▬▬▬▬▬▬

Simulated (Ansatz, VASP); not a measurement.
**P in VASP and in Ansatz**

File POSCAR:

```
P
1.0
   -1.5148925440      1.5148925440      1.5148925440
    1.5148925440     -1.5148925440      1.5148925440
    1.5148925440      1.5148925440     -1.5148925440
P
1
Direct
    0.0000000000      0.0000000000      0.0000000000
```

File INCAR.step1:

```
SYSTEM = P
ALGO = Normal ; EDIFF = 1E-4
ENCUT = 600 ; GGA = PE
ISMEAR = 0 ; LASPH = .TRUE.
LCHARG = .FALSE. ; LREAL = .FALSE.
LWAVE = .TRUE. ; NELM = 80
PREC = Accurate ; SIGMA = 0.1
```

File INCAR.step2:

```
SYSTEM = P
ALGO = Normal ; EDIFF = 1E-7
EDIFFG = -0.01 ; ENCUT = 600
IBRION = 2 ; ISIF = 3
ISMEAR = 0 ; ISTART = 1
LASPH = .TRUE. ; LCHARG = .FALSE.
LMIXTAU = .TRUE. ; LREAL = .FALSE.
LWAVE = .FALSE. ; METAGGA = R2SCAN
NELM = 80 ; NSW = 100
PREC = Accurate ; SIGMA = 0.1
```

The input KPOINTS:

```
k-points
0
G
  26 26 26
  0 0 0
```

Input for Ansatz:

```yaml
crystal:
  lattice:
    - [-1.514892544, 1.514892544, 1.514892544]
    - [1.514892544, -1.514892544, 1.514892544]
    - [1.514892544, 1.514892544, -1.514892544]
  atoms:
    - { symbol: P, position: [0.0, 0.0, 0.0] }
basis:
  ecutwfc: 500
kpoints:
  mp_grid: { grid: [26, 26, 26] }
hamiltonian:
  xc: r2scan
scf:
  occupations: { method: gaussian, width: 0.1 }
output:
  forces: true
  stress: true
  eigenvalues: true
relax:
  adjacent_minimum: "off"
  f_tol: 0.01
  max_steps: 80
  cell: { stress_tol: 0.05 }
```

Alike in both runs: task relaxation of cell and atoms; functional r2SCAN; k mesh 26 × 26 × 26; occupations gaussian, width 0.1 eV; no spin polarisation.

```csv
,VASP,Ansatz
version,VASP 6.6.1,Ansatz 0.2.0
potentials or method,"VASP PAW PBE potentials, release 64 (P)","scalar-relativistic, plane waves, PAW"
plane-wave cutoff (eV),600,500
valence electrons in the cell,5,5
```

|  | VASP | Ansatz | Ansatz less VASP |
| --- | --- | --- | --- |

▬▬▬▬▬▬

• WORK ORDER:
Exactly as they stand, set down the lines from the top of the data through the line with "less VASP |".

• RESPONSE BOX:
Simulated (Ansatz, VASP); not a measurement.
**P in VASP and in Ansatz**

File POSCAR:

```
P
1.0
   -1.5148925440      1.5148925440      1.5148925440
    1.5148925440     -1.5148925440      1.5148925440
    1.5148925440      1.5148925440     -1.5148925440
P
1
Direct
    0.0000000000      0.0000000000      0.0000000000
```

File INCAR.step1:

```
SYSTEM = P
ALGO = Normal ; EDIFF = 1E-4
ENCUT = 600 ; GGA = PE
ISMEAR = 0 ; LASPH = .TRUE.
LCHARG = .FALSE. ; LREAL = .FALSE.
LWAVE = .TRUE. ; NELM = 80
PREC = Accurate ; SIGMA = 0.1
```

File INCAR.step2:

```
SYSTEM = P
ALGO = Normal ; EDIFF = 1E-7
EDIFFG = -0.01 ; ENCUT = 600
IBRION = 2 ; ISIF = 3
ISMEAR = 0 ; ISTART = 1
LASPH = .TRUE. ; LCHARG = .FALSE.
LMIXTAU = .TRUE. ; LREAL = .FALSE.
LWAVE = .FALSE. ; METAGGA = R2SCAN
NELM = 80 ; NSW = 100
PREC = Accurate ; SIGMA = 0.1
```

The input KPOINTS:

```
k-points
0
G
  26 26 26
  0 0 0
```

Input for Ansatz:

```yaml
crystal:
  lattice:
    - [-1.514892544, 1.514892544, 1.514892544]
    - [1.514892544, -1.514892544, 1.514892544]
    - [1.514892544, 1.514892544, -1.514892544]
  atoms:
    - { symbol: P, position: [0.0, 0.0, 0.0] }
basis:
  ecutwfc: 500
kpoints:
  mp_grid: { grid: [26, 26, 26] }
hamiltonian:
  xc: r2scan
scf:
  occupations: { method: gaussian, width: 0.1 }
output:
  forces: true
  stress: true
  eigenvalues: true
relax:
  adjacent_minimum: "off"
  f_tol: 0.01
  max_steps: 80
  cell: { stress_tol: 0.05 }
```

Alike in both runs: task relaxation of cell and atoms; functional r2SCAN; k mesh 26 × 26 × 26; occupations gaussian, width 0.1 eV; no spin polarisation.

```csv
,VASP,Ansatz
version,VASP 6.6.1,Ansatz 0.2.0
potentials or method,"VASP PAW PBE potentials, release 64 (P)","scalar-relativistic, plane waves, PAW"
plane-wave cutoff (eV),600,500
valence electrons in the cell,5,5
```

|  | VASP | Ansatz | Ansatz less VASP |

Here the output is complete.